........

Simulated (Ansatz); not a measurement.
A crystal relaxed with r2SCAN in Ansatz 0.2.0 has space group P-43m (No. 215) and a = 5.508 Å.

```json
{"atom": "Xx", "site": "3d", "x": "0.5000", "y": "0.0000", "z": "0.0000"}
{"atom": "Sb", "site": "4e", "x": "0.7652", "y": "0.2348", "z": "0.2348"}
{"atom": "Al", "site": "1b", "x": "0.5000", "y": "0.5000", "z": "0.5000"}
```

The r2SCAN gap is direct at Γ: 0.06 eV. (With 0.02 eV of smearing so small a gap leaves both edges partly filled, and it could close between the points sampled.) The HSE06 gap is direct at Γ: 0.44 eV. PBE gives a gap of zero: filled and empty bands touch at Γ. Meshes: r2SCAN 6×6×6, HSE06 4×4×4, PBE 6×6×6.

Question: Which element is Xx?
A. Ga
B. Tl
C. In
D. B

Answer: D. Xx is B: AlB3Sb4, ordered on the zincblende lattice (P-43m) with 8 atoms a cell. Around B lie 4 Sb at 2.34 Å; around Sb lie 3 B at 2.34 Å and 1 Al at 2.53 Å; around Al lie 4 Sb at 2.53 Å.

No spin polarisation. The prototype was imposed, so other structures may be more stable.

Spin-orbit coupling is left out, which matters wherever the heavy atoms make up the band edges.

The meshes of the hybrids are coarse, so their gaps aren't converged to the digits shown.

........

Work item :: Copy out the entries exactly. Begin at the first line and end with the line that has "Spin-orbit coupling is".

Task solution ::
Simulated (Ansatz); not a measurement.
A crystal relaxed with r2SCAN in Ansatz 0.2.0 has space group P-43m (No. 215) and a = 5.508 Å.

```json
{"atom": "Xx", "site": "3d", "x": "0.5000", "y": "0.0000", "z": "0.0000"}
{"atom": "Sb", "site": "4e", "x": "0.7652", "y": "0.2348", "z": "0.2348"}
{"atom": "Al", "site": "1b", "x": "0.5000", "y": "0.5000", "z": "0.5000"}
```

The r2SCAN gap is direct at Γ: 0.06 eV. (With 0.02 eV of smearing so small a gap leaves both edges partly filled, and it could close between the points sampled.) The HSE06 gap is direct at Γ: 0.44 eV. PBE gives a gap of zero: filled and empty bands touch at Γ. Meshes: r2SCAN 6×6×6, HSE06 4×4×4, PBE 6×6×6.

Question: Which element is Xx?
A. Ga
B. Tl
C. In
D. B

Answer: D. Xx is B: AlB3Sb4, ordered on the zincblende lattice (P-43m) with 8 atoms a cell. Around B lie 4 Sb at 2.34 Å; around Sb lie 3 B at 2.34 Å and 1 Al at 2.53 Å; around Al lie 4 Sb at 2.53 Å.

No spin polarisation. The prototype was imposed, so other structures may be more stable.

Spin-orbit coupling is left out, which matters wherever the heavy atoms make up the band edges.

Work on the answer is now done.